• ASSIGNMENT: Nothing in the data is to be left out; copy it exactly.

• EXTRACTED ENTRIES:
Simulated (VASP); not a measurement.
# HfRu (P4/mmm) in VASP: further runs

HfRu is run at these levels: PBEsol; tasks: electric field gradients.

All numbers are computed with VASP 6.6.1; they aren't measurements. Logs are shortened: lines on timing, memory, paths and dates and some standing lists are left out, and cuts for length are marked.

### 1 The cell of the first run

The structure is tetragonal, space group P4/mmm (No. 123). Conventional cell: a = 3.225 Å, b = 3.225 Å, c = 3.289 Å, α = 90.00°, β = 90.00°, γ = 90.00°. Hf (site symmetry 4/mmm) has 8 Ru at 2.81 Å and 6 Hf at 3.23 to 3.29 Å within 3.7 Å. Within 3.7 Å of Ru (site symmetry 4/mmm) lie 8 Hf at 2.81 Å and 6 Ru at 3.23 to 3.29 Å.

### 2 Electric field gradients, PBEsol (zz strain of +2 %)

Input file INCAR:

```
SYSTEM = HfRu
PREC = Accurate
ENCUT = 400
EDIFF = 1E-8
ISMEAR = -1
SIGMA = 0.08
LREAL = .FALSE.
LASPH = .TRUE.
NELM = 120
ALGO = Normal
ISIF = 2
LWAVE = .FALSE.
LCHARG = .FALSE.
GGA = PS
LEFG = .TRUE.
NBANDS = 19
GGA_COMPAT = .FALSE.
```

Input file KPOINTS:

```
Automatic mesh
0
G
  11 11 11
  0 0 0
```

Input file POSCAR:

• PROBLEM SOLUTION:
Simulated (VASP); not a measurement.
# HfRu (P4/mmm) in VASP: further runs

HfRu is run at these levels: PBEsol; tasks: electric field gradients.

All numbers are computed with VASP 6.6.1; they aren't measurements. Logs are shortened: lines on timing, memory, paths and dates and some standing lists are left out, and cuts for length are marked.

### 1 The cell of the first run

The structure is tetragonal, space group P4/mmm (No. 123). Conventional cell: a = 3.225 Å, b = 3.225 Å, c = 3.289 Å, α = 90.00°, β = 90.00°, γ = 90.00°. Hf (site symmetry 4/mmm) has 8 Ru at 2.81 Å and 6 Hf at 3.23 to 3.29 Å within 3.7 Å. Within 3.7 Å of Ru (site symmetry 4/mmm) lie 8 Hf at 2.81 Å and 6 Ru at 3.23 to 3.29 Å.

### 2 Electric field gradients, PBEsol (zz strain of +2 %)

Input file INCAR:

```
SYSTEM = HfRu
PREC = Accurate
ENCUT = 400
EDIFF = 1E-8
ISMEAR = -1
SIGMA = 0.08
LREAL = .FALSE.
LASPH = .TRUE.
NELM = 120
ALGO = Normal
ISIF = 2
LWAVE = .FALSE.
LCHARG = .FALSE.
GGA = PS
LEFG = .TRUE.
NBANDS = 19
GGA_COMPAT = .FALSE.
```

Input file KPOINTS:

```
Automatic mesh
0
G
  11 11 11
  0 0 0
```

Input file POSCAR:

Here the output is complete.